> Work task
Starting with the first line and ending with the one that holds "Electrons near each", retype the entries exactly.

> Information provided
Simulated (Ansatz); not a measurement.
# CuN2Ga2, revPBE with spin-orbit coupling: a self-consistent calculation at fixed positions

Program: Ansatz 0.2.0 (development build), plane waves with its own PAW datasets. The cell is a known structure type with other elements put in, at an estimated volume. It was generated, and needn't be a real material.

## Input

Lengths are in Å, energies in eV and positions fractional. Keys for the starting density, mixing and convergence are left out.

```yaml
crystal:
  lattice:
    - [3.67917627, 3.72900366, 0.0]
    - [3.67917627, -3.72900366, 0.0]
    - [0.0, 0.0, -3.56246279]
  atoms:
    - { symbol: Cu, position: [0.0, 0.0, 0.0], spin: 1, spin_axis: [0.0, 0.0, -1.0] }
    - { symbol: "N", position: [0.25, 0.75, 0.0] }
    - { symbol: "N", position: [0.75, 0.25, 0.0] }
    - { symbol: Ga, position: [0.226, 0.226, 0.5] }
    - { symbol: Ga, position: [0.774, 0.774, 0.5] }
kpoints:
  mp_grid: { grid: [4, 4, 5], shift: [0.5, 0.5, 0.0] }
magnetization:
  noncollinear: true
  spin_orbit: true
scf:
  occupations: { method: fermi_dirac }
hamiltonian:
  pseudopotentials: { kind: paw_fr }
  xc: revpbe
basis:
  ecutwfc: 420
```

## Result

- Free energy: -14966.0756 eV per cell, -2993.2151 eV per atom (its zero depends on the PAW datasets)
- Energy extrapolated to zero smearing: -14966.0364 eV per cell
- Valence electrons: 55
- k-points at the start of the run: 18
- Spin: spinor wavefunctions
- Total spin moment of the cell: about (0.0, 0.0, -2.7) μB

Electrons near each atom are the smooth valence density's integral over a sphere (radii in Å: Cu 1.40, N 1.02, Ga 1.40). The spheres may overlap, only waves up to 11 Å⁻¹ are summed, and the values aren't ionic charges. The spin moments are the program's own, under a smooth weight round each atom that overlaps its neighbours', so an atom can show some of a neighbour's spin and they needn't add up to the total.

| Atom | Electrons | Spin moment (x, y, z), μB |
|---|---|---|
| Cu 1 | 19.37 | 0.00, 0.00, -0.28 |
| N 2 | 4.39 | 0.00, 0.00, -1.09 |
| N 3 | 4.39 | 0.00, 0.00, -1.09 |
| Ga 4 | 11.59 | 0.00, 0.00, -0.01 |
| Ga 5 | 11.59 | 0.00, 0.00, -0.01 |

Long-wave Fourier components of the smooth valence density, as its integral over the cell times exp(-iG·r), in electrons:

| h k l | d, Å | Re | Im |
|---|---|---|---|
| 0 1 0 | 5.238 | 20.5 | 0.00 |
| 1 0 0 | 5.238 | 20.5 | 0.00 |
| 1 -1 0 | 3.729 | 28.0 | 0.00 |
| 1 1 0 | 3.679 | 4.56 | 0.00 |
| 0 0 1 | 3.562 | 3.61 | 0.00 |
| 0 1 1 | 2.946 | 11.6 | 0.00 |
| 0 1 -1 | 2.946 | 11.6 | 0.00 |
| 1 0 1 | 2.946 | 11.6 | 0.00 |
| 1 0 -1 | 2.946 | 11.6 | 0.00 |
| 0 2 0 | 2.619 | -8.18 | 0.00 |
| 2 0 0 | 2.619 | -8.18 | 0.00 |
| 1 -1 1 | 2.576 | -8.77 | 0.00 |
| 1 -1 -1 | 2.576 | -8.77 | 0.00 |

> Exercise answer
Simulated (Ansatz); not a measurement.
# CuN2Ga2, revPBE with spin-orbit coupling: a self-consistent calculation at fixed positions

Program: Ansatz 0.2.0 (development build), plane waves with its own PAW datasets. The cell is a known structure type with other elements put in, at an estimated volume. It was generated, and needn't be a real material.

## Input

Lengths are in Å, energies in eV and positions fractional. Keys for the starting density, mixing and convergence are left out.

```yaml
crystal:
  lattice:
    - [3.67917627, 3.72900366, 0.0]
    - [3.67917627, -3.72900366, 0.0]
    - [0.0, 0.0, -3.56246279]
  atoms:
    - { symbol: Cu, position: [0.0, 0.0, 0.0], spin: 1, spin_axis: [0.0, 0.0, -1.0] }
    - { symbol: "N", position: [0.25, 0.75, 0.0] }
    - { symbol: "N", position: [0.75, 0.25, 0.0] }
    - { symbol: Ga, position: [0.226, 0.226, 0.5] }
    - { symbol: Ga, position: [0.774, 0.774, 0.5] }
kpoints:
  mp_grid: { grid: [4, 4, 5], shift: [0.5, 0.5, 0.0] }
magnetization:
  noncollinear: true
  spin_orbit: true
scf:
  occupations: { method: fermi_dirac }
hamiltonian:
  pseudopotentials: { kind: paw_fr }
  xc: revpbe
basis:
  ecutwfc: 420
```

## Result

- Free energy: -14966.0756 eV per cell, -2993.2151 eV per atom (its zero depends on the PAW datasets)
- Energy extrapolated to zero smearing: -14966.0364 eV per cell
- Valence electrons: 55
- k-points at the start of the run: 18
- Spin: spinor wavefunctions
- Total spin moment of the cell: about (0.0, 0.0, -2.7) μB

Electrons near each atom are the smooth valence density's integral over a sphere (radii in Å: Cu 1.40, N 1.02, Ga 1.40). The spheres may overlap, only waves up to 11 Å⁻¹ are summed, and the values aren't ionic charges. The spin moments are the program's own, under a smooth weight round each atom that overlaps its neighbours', so an atom can show some of a neighbour's spin and they needn't add up to the total.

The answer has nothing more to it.